# [Task item]
Every line from the top of the material through the line holding "Task: Estimate the wall time of this run." should be copied exactly, and only those lines.

# [Excerpted records]
######

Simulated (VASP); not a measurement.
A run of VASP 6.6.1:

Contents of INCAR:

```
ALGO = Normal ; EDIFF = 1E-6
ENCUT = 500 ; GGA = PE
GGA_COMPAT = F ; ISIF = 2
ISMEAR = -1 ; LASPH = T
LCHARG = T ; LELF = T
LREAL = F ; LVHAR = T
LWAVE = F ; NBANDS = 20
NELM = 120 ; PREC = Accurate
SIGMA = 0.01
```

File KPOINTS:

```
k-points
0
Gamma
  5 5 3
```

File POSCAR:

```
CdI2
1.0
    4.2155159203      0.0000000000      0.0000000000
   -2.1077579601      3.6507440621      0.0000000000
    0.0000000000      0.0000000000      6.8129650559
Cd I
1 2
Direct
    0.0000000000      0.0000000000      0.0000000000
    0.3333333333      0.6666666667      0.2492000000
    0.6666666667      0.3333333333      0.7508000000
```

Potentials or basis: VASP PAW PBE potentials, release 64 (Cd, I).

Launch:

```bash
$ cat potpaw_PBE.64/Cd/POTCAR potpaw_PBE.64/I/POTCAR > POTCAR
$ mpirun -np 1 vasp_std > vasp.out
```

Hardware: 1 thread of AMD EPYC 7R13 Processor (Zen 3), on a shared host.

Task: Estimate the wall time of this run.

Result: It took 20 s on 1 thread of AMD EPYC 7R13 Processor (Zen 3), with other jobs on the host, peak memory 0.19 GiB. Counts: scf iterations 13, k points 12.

######

# [Exercise response]
Simulated (VASP); not a measurement.
A run of VASP 6.6.1:

Contents of INCAR:

```
ALGO = Normal ; EDIFF = 1E-6
ENCUT = 500 ; GGA = PE
GGA_COMPAT = F ; ISIF = 2
ISMEAR = -1 ; LASPH = T
LCHARG = T ; LELF = T
LREAL = F ; LVHAR = T
LWAVE = F ; NBANDS = 20
NELM = 120 ; PREC = Accurate
SIGMA = 0.01
```

File KPOINTS:

```
k-points
0
Gamma
  5 5 3
```

File POSCAR:

```
CdI2
1.0
    4.2155159203      0.0000000000      0.0000000000
   -2.1077579601      3.6507440621      0.0000000000
    0.0000000000      0.0000000000      6.8129650559
Cd I
1 2
Direct
    0.0000000000      0.0000000000      0.0000000000
    0.3333333333      0.6666666667      0.2492000000
    0.6666666667      0.3333333333      0.7508000000
```

Potentials or basis: VASP PAW PBE potentials, release 64 (Cd, I).

Launch:

```bash
$ cat potpaw_PBE.64/Cd/POTCAR potpaw_PBE.64/I/POTCAR > POTCAR
$ mpirun -np 1 vasp_std > vasp.out
```

Hardware: 1 thread of AMD EPYC 7R13 Processor (Zen 3), on a shared host.

Task: Estimate the wall time of this run.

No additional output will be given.